### Dataset:
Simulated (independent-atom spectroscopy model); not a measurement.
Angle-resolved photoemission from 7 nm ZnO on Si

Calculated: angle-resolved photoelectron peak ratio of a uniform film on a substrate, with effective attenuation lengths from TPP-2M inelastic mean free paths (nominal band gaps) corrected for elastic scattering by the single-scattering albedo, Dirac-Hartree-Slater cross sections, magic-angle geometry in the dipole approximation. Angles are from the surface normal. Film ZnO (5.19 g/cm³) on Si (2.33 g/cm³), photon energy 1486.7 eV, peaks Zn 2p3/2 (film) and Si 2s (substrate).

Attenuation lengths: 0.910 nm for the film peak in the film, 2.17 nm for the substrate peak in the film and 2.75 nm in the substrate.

### Action item:
The entries above must be copied verbatim. Leave none out.

### Your response:
Simulated (independent-atom spectroscopy model); not a measurement.
Angle-resolved photoemission from 7 nm ZnO on Si

Calculated: angle-resolved photoelectron peak ratio of a uniform film on a substrate, with effective attenuation lengths from TPP-2M inelastic mean free paths (nominal band gaps) corrected for elastic scattering by the single-scattering albedo, Dirac-Hartree-Slater cross sections, magic-angle geometry in the dipole approximation. Angles are from the surface normal. Film ZnO (5.19 g/cm³) on Si (2.33 g/cm³), photon energy 1486.7 eV, peaks Zn 2p3/2 (film) and Si 2s (substrate).

Attenuation lengths: 0.910 nm for the film peak in the film, 2.17 nm for the substrate peak in the film and 2.75 nm in the substrate.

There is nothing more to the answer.